-------- Record set --------
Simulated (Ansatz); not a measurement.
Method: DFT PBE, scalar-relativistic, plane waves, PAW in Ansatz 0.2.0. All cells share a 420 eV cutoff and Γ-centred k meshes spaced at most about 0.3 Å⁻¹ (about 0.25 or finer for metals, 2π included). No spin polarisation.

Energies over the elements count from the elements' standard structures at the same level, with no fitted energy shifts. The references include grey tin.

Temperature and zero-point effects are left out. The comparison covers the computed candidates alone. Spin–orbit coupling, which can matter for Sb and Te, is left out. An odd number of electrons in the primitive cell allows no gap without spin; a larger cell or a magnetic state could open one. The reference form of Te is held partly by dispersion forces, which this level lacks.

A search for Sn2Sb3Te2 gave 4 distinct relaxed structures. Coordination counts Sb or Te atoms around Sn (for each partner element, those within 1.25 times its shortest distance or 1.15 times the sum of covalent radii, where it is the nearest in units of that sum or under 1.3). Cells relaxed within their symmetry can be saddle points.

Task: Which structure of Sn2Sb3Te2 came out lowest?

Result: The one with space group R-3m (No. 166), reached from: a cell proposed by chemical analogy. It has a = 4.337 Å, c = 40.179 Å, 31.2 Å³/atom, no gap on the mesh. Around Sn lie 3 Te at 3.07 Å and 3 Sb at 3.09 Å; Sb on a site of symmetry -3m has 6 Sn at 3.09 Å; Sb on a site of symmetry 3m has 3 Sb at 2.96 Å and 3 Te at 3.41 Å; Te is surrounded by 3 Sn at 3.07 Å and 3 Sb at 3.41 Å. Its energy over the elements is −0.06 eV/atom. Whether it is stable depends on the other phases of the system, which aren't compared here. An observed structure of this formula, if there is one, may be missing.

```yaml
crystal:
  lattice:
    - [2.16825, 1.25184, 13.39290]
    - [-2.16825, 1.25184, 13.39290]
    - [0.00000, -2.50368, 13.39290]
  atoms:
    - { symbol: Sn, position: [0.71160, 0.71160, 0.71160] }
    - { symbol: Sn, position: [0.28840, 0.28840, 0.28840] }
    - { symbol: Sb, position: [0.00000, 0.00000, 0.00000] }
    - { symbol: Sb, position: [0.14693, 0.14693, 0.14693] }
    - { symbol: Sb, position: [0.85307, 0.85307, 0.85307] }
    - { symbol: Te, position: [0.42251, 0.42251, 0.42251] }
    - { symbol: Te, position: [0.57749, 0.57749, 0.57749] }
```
--------

Task item>
Print only these lines, please. They run from the start of the entries above to the line containing "Energies over the", both ends included, and must match exactly.

Written solution>
Simulated (Ansatz); not a measurement.
Method: DFT PBE, scalar-relativistic, plane waves, PAW in Ansatz 0.2.0. All cells share a 420 eV cutoff and Γ-centred k meshes spaced at most about 0.3 Å⁻¹ (about 0.25 or finer for metals, 2π included). No spin polarisation.

Energies over the elements count from the elements' standard structures at the same level, with no fitted energy shifts. The references include grey tin.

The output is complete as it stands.